=== Activity ===
All entries should be output exactly as they stand.

=== Extracted records ===
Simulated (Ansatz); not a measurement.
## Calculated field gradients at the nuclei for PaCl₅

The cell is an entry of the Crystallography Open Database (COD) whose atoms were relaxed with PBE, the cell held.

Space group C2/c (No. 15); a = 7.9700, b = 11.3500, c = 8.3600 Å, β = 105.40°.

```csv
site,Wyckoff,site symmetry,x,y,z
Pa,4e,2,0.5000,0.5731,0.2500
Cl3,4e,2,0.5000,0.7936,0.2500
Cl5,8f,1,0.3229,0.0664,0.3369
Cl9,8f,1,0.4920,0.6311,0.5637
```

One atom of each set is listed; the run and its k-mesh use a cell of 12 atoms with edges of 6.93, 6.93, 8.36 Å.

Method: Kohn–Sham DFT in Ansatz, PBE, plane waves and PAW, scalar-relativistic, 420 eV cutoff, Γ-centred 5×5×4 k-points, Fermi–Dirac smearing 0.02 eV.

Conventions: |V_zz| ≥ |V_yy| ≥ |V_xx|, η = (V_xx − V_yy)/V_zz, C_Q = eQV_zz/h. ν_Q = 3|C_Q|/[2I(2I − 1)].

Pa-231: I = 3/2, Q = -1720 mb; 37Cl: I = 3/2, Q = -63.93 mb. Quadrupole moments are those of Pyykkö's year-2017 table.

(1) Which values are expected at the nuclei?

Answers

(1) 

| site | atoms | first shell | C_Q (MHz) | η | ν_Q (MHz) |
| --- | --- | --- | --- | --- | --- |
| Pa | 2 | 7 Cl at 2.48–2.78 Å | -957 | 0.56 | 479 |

=== Response area ===
Simulated (Ansatz); not a measurement.
## Calculated field gradients at the nuclei for PaCl₅

The cell is an entry of the Crystallography Open Database (COD) whose atoms were relaxed with PBE, the cell held.

Space group C2/c (No. 15); a = 7.9700, b = 11.3500, c = 8.3600 Å, β = 105.40°.

```csv
site,Wyckoff,site symmetry,x,y,z
Pa,4e,2,0.5000,0.5731,0.2500
Cl3,4e,2,0.5000,0.7936,0.2500
Cl5,8f,1,0.3229,0.0664,0.3369
Cl9,8f,1,0.4920,0.6311,0.5637
```

One atom of each set is listed; the run and its k-mesh use a cell of 12 atoms with edges of 6.93, 6.93, 8.36 Å.

Method: Kohn–Sham DFT in Ansatz, PBE, plane waves and PAW, scalar-relativistic, 420 eV cutoff, Γ-centred 5×5×4 k-points, Fermi–Dirac smearing 0.02 eV.

Conventions: |V_zz| ≥ |V_yy| ≥ |V_xx|, η = (V_xx − V_yy)/V_zz, C_Q = eQV_zz/h. ν_Q = 3|C_Q|/[2I(2I − 1)].

Pa-231: I = 3/2, Q = -1720 mb; 37Cl: I = 3/2, Q = -63.93 mb. Quadrupole moments are those of Pyykkö's year-2017 table.

(1) Which values are expected at the nuclei?

Answers

(1) 

| site | atoms | first shell | C_Q (MHz) | η | ν_Q (MHz) |
| --- | --- | --- | --- | --- | --- |
| Pa | 2 | 7 Cl at 2.48–2.78 Å | -957 | 0.56 | 479 |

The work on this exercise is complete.